**DATA FOR ANALYSIS:**
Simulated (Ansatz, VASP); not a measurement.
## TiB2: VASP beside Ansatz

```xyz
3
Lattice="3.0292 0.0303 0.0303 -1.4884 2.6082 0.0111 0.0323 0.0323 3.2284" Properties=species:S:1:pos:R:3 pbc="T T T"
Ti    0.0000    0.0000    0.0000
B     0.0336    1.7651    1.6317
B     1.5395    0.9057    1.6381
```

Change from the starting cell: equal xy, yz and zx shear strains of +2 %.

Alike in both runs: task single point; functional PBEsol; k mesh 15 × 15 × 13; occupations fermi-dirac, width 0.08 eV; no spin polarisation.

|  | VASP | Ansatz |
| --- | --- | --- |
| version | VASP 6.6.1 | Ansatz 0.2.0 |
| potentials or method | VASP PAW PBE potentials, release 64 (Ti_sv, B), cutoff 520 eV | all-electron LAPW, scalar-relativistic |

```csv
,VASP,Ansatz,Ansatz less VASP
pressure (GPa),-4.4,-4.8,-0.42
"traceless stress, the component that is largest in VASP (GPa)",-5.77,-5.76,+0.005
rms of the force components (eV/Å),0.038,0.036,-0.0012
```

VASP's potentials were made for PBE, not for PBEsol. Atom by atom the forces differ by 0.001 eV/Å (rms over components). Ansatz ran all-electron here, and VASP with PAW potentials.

**TASK ITEM:** Return only the exact lines from the opening of the records through the line that contains "Change from the", both included.

**RESPONSE AREA:**
Simulated (Ansatz, VASP); not a measurement.
## TiB2: VASP beside Ansatz

```xyz
3
Lattice="3.0292 0.0303 0.0303 -1.4884 2.6082 0.0111 0.0323 0.0323 3.2284" Properties=species:S:1:pos:R:3 pbc="T T T"
Ti    0.0000    0.0000    0.0000
B     0.0336    1.7651    1.6317
B     1.5395    0.9057    1.6381
```

Change from the starting cell: equal xy, yz and zx shear strains of +2 %.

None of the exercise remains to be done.